Work item =
Repeat exactly the lines from the start of the records below through the line that contains "ZrSi: relativistic diatomic calculation", including both.

:: Information supplied ::

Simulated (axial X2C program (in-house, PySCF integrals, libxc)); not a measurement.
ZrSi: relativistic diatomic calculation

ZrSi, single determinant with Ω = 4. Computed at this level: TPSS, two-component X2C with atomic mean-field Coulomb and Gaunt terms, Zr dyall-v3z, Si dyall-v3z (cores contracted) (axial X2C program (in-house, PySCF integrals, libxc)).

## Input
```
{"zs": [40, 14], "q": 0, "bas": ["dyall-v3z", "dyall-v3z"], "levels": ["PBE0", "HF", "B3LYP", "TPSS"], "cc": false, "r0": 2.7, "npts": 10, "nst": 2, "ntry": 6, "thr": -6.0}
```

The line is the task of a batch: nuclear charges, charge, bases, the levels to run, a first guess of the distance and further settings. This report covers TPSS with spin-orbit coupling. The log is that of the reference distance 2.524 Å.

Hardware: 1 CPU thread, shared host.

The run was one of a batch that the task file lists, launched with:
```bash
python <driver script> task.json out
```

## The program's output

:::

Exercise answer =
Simulated (axial X2C program (in-house, PySCF integrals, libxc)); not a measurement.
ZrSi: relativistic diatomic calculation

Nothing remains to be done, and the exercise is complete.